◆ BRIEF ◆
Print the records below verbatim.

◆ DATASET ENTRIES ◆
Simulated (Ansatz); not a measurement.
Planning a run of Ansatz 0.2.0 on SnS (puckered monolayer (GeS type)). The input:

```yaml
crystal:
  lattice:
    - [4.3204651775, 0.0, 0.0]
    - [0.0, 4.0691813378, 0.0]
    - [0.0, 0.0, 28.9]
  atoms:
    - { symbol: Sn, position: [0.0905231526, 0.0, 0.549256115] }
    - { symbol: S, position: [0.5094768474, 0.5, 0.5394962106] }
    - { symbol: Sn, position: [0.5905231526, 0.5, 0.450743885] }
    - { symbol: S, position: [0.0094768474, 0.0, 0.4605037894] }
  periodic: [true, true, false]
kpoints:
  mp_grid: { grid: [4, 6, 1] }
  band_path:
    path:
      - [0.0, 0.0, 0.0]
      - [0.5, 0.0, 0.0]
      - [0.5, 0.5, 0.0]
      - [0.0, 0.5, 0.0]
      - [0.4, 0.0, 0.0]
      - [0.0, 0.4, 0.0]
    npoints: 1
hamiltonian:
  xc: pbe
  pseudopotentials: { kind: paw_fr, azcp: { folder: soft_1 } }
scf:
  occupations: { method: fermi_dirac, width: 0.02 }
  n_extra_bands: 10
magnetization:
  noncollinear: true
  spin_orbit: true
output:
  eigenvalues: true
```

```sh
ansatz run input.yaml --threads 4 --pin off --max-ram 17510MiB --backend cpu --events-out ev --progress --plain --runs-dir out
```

◆ WRITTEN REPLY ◆
Simulated (Ansatz); not a measurement.
Planning a run of Ansatz 0.2.0 on SnS (puckered monolayer (GeS type)). The input:

```yaml
crystal:
  lattice:
    - [4.3204651775, 0.0, 0.0]
    - [0.0, 4.0691813378, 0.0]
    - [0.0, 0.0, 28.9]
  atoms:
    - { symbol: Sn, position: [0.0905231526, 0.0, 0.549256115] }
    - { symbol: S, position: [0.5094768474, 0.5, 0.5394962106] }
    - { symbol: Sn, position: [0.5905231526, 0.5, 0.450743885] }
    - { symbol: S, position: [0.0094768474, 0.0, 0.4605037894] }
  periodic: [true, true, false]
kpoints:
  mp_grid: { grid: [4, 6, 1] }
  band_path:
    path:
      - [0.0, 0.0, 0.0]
      - [0.5, 0.0, 0.0]
      - [0.5, 0.5, 0.0]
      - [0.0, 0.5, 0.0]
      - [0.4, 0.0, 0.0]
      - [0.0, 0.4, 0.0]
    npoints: 1
hamiltonian:
  xc: pbe
  pseudopotentials: { kind: paw_fr, azcp: { folder: soft_1 } }
scf:
  occupations: { method: fermi_dirac, width: 0.02 }
  n_extra_bands: 10
magnetization:
  noncollinear: true
  spin_orbit: true
output:
  eigenvalues: true
```

```sh
ansatz run input.yaml --threads 4 --pin off --max-ram 17510MiB --backend cpu --events-out ev --progress --plain --runs-dir out
```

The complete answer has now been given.